--------------------------------

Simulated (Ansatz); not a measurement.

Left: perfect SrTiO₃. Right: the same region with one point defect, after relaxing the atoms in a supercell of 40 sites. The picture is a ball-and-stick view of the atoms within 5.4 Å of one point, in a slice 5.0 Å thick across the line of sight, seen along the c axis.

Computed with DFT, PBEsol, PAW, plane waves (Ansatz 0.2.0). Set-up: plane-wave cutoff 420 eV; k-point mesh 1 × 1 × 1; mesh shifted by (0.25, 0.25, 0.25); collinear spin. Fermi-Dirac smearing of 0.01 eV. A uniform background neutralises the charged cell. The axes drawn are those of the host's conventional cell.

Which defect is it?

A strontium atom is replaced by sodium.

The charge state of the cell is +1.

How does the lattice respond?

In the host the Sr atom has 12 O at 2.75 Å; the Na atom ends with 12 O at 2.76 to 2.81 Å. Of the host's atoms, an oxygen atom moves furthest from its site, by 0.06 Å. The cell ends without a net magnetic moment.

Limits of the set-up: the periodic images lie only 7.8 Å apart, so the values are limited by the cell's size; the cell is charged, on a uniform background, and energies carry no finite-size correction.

--------------------------------

**WORK TASK**: Write the records out once more, exactly as shown.

**EXERCISE SOLUTION**:
Simulated (Ansatz); not a measurement.

Left: perfect SrTiO₃. Right: the same region with one point defect, after relaxing the atoms in a supercell of 40 sites. The picture is a ball-and-stick view of the atoms within 5.4 Å of one point, in a slice 5.0 Å thick across the line of sight, seen along the c axis.

Computed with DFT, PBEsol, PAW, plane waves (Ansatz 0.2.0). Set-up: plane-wave cutoff 420 eV; k-point mesh 1 × 1 × 1; mesh shifted by (0.25, 0.25, 0.25); collinear spin. Fermi-Dirac smearing of 0.01 eV. A uniform background neutralises the charged cell. The axes drawn are those of the host's conventional cell.

Which defect is it?

A strontium atom is replaced by sodium.

The charge state of the cell is +1.

How does the lattice respond?

In the host the Sr atom has 12 O at 2.75 Å; the Na atom ends with 12 O at 2.76 to 2.81 Å. Of the host's atoms, an oxygen atom moves furthest from its site, by 0.06 Å. The cell ends without a net magnetic moment.

Limits of the set-up: the periodic images lie only 7.8 Å apart, so the values are limited by the cell's size; the cell is charged, on a uniform background, and energies carry no finite-size correction.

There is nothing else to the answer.